_EXERCISE_: Transcribe exactly the lines that fall between the one holding "Full CI isn't" and the one holding "under UCCSD: 0.767", inclusive, from the entries below.

Content starts
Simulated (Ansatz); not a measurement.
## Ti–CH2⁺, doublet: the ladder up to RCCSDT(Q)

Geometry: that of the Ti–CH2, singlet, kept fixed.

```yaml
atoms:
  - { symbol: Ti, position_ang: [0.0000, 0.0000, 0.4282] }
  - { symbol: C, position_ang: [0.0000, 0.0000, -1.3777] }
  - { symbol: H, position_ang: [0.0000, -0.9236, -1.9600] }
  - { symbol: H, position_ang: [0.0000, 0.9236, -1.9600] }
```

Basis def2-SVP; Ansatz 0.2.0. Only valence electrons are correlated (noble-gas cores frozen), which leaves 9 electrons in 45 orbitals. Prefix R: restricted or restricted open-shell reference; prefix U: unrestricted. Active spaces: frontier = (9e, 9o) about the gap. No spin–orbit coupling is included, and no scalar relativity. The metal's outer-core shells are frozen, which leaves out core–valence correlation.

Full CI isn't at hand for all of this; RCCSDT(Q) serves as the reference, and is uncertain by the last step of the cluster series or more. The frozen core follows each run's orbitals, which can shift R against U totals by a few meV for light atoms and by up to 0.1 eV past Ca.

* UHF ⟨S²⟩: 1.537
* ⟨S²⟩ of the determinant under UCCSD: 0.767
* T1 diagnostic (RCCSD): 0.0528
Content ends

_WRITTEN RESPONSE_:
Full CI isn't at hand for all of this; RCCSDT(Q) serves as the reference, and is uncertain by the last step of the cluster series or more. The frozen core follows each run's orbitals, which can shift R against U totals by a few meV for light atoms and by up to 0.1 eV past Ca.

* UHF ⟨S²⟩: 1.537
* ⟨S²⟩ of the determinant under UCCSD: 0.767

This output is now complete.